- EXERCISE -
The full set of entries must be copied exactly.

- PROVIDED INFORMATION -
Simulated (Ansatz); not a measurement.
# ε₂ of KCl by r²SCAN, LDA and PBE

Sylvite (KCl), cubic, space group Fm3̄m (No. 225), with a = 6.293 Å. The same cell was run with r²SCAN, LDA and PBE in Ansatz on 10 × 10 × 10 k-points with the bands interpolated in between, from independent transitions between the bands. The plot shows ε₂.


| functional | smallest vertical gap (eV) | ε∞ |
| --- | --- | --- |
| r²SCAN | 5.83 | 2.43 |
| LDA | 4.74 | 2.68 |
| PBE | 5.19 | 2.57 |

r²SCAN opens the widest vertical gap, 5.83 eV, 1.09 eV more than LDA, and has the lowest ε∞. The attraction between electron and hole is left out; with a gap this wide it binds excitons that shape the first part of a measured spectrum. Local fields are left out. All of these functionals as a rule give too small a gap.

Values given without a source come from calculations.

- TASK RESPONSE -
Simulated (Ansatz); not a measurement.
# ε₂ of KCl by r²SCAN, LDA and PBE

Sylvite (KCl), cubic, space group Fm3̄m (No. 225), with a = 6.293 Å. The same cell was run with r²SCAN, LDA and PBE in Ansatz on 10 × 10 × 10 k-points with the bands interpolated in between, from independent transitions between the bands. The plot shows ε₂.


| functional | smallest vertical gap (eV) | ε∞ |
| --- | --- | --- |
| r²SCAN | 5.83 | 2.43 |
| LDA | 4.74 | 2.68 |
| PBE | 5.19 | 2.57 |

r²SCAN opens the widest vertical gap, 5.83 eV, 1.09 eV more than LDA, and has the lowest ε∞. The attraction between electron and hole is left out; with a gap this wide it binds excitons that shape the first part of a measured spectrum. Local fields are left out. All of these functionals as a rule give too small a gap.

Values given without a source come from calculations.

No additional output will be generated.